### Information given

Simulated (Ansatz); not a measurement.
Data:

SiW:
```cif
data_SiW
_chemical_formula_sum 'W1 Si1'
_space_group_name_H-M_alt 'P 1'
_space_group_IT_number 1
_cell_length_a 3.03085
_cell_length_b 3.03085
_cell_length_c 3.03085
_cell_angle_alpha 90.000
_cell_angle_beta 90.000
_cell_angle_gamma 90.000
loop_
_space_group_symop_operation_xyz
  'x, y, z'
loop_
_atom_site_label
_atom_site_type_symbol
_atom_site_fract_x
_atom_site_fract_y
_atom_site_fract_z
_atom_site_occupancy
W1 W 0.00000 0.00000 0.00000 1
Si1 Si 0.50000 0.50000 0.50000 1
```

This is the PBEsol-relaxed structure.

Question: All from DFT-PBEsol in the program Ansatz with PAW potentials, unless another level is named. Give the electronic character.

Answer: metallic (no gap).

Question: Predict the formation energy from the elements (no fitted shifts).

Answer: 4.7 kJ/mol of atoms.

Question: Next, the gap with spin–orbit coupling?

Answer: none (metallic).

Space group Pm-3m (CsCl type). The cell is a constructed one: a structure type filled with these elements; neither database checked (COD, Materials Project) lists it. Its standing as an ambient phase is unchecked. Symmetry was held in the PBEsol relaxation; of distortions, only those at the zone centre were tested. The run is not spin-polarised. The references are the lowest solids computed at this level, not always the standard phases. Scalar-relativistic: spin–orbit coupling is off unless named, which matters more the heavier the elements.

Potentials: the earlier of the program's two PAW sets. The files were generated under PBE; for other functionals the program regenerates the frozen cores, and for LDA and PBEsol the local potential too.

######

Work request:
Reproduce the lines of the records exactly, from the first one through the line that contains "Space group Pm-3m".

Task result:
Simulated (Ansatz); not a measurement.
Data:

SiW:
```cif
data_SiW
_chemical_formula_sum 'W1 Si1'
_space_group_name_H-M_alt 'P 1'
_space_group_IT_number 1
_cell_length_a 3.03085
_cell_length_b 3.03085
_cell_length_c 3.03085
_cell_angle_alpha 90.000
_cell_angle_beta 90.000
_cell_angle_gamma 90.000
loop_
_space_group_symop_operation_xyz
  'x, y, z'
loop_
_atom_site_label
_atom_site_type_symbol
_atom_site_fract_x
_atom_site_fract_y
_atom_site_fract_z
_atom_site_occupancy
W1 W 0.00000 0.00000 0.00000 1
Si1 Si 0.50000 0.50000 0.50000 1
```

This is the PBEsol-relaxed structure.

Question: All from DFT-PBEsol in the program Ansatz with PAW potentials, unless another level is named. Give the electronic character.

Answer: metallic (no gap).

Question: Predict the formation energy from the elements (no fitted shifts).

Answer: 4.7 kJ/mol of atoms.

Question: Next, the gap with spin–orbit coupling?

Answer: none (metallic).

Space group Pm-3m (CsCl type). The cell is a constructed one: a structure type filled with these elements; neither database checked (COD, Materials Project) lists it. Its standing as an ambient phase is unchecked. Symmetry was held in the PBEsol relaxation; of distortions, only those at the zone centre were tested. The run is not spin-polarised. The references are the lowest solids computed at this level, not always the standard phases. Scalar-relativistic: spin–orbit coupling is off unless named, which matters more the heavier the elements.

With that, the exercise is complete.